= = =

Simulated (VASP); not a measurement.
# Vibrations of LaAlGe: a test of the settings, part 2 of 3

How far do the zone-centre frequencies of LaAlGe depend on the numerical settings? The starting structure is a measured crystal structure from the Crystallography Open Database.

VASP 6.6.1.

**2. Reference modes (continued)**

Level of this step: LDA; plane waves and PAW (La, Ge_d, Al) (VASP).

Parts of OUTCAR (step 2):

= = =

■ **Assignment**: Copy all the data. Match it exactly.

■ **Task response**:
Simulated (VASP); not a measurement.
# Vibrations of LaAlGe: a test of the settings, part 2 of 3

How far do the zone-centre frequencies of LaAlGe depend on the numerical settings? The starting structure is a measured crystal structure from the Crystallography Open Database.

VASP 6.6.1.

**2. Reference modes (continued)**

Level of this step: LDA; plane waves and PAW (La, Ge_d, Al) (VASP).

Parts of OUTCAR (step 2):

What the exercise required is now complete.